ASSIGNMENT:
Which lines run from the start of the data below to the line containing "-0.608 eV/atom |"? Set them down exactly, with none added.

RECORDS SUPPLIED START
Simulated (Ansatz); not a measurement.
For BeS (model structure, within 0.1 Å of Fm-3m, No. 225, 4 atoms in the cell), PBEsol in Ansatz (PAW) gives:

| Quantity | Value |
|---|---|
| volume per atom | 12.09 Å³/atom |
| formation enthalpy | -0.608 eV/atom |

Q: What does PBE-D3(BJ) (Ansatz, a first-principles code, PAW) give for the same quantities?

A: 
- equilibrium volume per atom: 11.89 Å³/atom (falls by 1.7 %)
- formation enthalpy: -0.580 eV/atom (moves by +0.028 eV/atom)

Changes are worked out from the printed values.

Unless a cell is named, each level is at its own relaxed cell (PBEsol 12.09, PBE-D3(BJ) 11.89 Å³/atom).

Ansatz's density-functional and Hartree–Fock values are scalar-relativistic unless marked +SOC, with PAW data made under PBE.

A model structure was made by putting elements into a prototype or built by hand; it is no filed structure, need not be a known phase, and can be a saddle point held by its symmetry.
RECORDS SUPPLIED END

TASK SOLUTION:
Simulated (Ansatz); not a measurement.
For BeS (model structure, within 0.1 Å of Fm-3m, No. 225, 4 atoms in the cell), PBEsol in Ansatz (PAW) gives:

| Quantity | Value |
|---|---|
| volume per atom | 12.09 Å³/atom |
| formation enthalpy | -0.608 eV/atom |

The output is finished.